-----

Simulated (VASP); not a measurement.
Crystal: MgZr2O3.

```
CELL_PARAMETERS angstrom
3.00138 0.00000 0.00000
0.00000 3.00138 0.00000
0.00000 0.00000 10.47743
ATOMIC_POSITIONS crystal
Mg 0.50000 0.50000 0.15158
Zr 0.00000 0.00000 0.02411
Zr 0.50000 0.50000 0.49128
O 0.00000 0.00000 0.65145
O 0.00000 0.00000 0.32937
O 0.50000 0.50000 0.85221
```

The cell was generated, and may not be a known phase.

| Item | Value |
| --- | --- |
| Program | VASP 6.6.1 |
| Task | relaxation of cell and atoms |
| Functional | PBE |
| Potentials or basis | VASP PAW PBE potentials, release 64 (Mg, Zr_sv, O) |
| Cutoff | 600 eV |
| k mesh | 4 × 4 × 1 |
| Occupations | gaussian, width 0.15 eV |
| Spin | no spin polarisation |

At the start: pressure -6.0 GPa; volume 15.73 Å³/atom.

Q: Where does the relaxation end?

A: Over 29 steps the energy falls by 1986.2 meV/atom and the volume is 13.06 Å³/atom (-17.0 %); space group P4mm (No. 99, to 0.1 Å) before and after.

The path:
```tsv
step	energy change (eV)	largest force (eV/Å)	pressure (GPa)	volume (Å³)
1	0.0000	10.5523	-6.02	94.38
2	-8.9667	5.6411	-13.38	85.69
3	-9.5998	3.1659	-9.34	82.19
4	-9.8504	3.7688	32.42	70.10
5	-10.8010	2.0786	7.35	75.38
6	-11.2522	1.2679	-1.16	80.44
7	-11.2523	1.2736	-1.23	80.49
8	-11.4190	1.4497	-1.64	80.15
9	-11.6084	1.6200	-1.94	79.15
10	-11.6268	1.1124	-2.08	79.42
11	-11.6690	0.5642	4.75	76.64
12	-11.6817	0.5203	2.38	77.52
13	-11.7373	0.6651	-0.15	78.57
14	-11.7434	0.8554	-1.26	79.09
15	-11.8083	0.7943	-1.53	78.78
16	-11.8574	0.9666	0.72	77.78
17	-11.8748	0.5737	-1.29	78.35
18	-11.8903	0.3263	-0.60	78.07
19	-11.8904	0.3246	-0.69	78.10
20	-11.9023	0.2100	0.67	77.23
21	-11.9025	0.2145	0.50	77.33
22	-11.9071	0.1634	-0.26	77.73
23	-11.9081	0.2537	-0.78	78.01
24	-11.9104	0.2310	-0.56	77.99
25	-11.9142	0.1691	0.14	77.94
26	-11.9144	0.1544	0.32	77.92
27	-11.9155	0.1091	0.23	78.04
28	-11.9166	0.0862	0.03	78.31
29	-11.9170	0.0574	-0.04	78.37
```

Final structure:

-----

# TASK ITEM:
Transcribe the opening lines of the listing exactly, please. Stop after the line that contains "Functional | PBE |".

# WRITTEN ANSWER:
Simulated (VASP); not a measurement.
Crystal: MgZr2O3.

```
CELL_PARAMETERS angstrom
3.00138 0.00000 0.00000
0.00000 3.00138 0.00000
0.00000 0.00000 10.47743
ATOMIC_POSITIONS crystal
Mg 0.50000 0.50000 0.15158
Zr 0.00000 0.00000 0.02411
Zr 0.50000 0.50000 0.49128
O 0.00000 0.00000 0.65145
O 0.00000 0.00000 0.32937
O 0.50000 0.50000 0.85221
```

The cell was generated, and may not be a known phase.

| Item | Value |
| --- | --- |
| Program | VASP 6.6.1 |
| Task | relaxation of cell and atoms |
| Functional | PBE |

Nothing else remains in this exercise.